Work item
Please output the section of the listing below that opens with the line containing "TiS2: biaxial strain" and closes with the line containing "- Space group", exactly and with nothing else.

[Data]
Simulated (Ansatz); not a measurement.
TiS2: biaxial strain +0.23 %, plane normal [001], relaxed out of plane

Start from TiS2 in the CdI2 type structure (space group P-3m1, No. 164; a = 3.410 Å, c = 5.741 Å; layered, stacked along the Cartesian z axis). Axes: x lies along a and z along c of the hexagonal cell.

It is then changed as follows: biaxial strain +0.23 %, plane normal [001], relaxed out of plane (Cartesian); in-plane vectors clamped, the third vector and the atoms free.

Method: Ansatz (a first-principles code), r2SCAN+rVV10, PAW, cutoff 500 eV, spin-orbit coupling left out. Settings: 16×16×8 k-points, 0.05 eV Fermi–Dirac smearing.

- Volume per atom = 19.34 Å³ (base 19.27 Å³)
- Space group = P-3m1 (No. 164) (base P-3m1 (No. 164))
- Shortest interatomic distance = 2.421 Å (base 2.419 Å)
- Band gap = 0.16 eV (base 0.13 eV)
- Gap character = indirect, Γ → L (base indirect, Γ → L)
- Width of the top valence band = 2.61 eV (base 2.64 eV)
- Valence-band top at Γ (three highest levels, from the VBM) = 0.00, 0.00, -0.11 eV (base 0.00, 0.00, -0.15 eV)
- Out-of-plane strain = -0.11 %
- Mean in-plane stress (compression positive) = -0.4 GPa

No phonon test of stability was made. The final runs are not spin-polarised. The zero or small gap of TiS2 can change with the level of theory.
[/Data]

Worked solution
TiS2: biaxial strain +0.23 %, plane normal [001], relaxed out of plane

Start from TiS2 in the CdI2 type structure (space group P-3m1, No. 164; a = 3.410 Å, c = 5.741 Å; layered, stacked along the Cartesian z axis). Axes: x lies along a and z along c of the hexagonal cell.

It is then changed as follows: biaxial strain +0.23 %, plane normal [001], relaxed out of plane (Cartesian); in-plane vectors clamped, the third vector and the atoms free.

Method: Ansatz (a first-principles code), r2SCAN+rVV10, PAW, cutoff 500 eV, spin-orbit coupling left out. Settings: 16×16×8 k-points, 0.05 eV Fermi–Dirac smearing.

- Volume per atom = 19.34 Å³ (base 19.27 Å³)
- Space group = P-3m1 (No. 164) (base P-3m1 (No. 164))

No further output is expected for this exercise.